▸ **Assigned task**
From the first line to the last, reproduce the records exactly.

▸ **Dataset extract**
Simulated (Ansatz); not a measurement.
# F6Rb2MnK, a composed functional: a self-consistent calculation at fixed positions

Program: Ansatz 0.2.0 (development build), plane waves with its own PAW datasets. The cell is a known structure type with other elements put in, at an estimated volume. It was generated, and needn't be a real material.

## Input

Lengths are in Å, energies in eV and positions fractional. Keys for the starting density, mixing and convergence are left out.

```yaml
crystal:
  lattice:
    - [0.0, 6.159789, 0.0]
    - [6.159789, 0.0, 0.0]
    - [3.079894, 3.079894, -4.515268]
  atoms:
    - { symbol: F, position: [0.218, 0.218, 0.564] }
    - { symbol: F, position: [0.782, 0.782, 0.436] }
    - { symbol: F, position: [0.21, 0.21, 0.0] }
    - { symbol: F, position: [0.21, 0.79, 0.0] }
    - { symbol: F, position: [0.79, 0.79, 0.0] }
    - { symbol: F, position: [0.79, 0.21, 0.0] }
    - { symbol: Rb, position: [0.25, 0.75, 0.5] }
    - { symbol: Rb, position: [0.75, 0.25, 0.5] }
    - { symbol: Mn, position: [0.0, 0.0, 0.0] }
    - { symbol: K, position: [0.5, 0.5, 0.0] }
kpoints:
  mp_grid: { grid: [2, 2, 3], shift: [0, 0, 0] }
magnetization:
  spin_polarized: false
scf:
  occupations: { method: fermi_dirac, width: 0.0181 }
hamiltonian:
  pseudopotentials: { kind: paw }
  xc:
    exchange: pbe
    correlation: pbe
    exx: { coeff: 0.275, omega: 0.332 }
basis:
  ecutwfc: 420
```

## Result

▸ **Your solution**
Simulated (Ansatz); not a measurement.
# F6Rb2MnK, a composed functional: a self-consistent calculation at fixed positions

Program: Ansatz 0.2.0 (development build), plane waves with its own PAW datasets. The cell is a known structure type with other elements put in, at an estimated volume. It was generated, and needn't be a real material.

## Input

Lengths are in Å, energies in eV and positions fractional. Keys for the starting density, mixing and convergence are left out.

```yaml
crystal:
  lattice:
    - [0.0, 6.159789, 0.0]
    - [6.159789, 0.0, 0.0]
    - [3.079894, 3.079894, -4.515268]
  atoms:
    - { symbol: F, position: [0.218, 0.218, 0.564] }
    - { symbol: F, position: [0.782, 0.782, 0.436] }
    - { symbol: F, position: [0.21, 0.21, 0.0] }
    - { symbol: F, position: [0.21, 0.79, 0.0] }
    - { symbol: F, position: [0.79, 0.79, 0.0] }
    - { symbol: F, position: [0.79, 0.21, 0.0] }
    - { symbol: Rb, position: [0.25, 0.75, 0.5] }
    - { symbol: Rb, position: [0.75, 0.25, 0.5] }
    - { symbol: Mn, position: [0.0, 0.0, 0.0] }
    - { symbol: K, position: [0.5, 0.5, 0.0] }
kpoints:
  mp_grid: { grid: [2, 2, 3], shift: [0, 0, 0] }
magnetization:
  spin_polarized: false
scf:
  occupations: { method: fermi_dirac, width: 0.0181 }
hamiltonian:
  pseudopotentials: { kind: paw }
  xc:
    exchange: pbe
    correlation: pbe
    exx: { coeff: 0.275, omega: 0.332 }
basis:
  ecutwfc: 420
```

## Result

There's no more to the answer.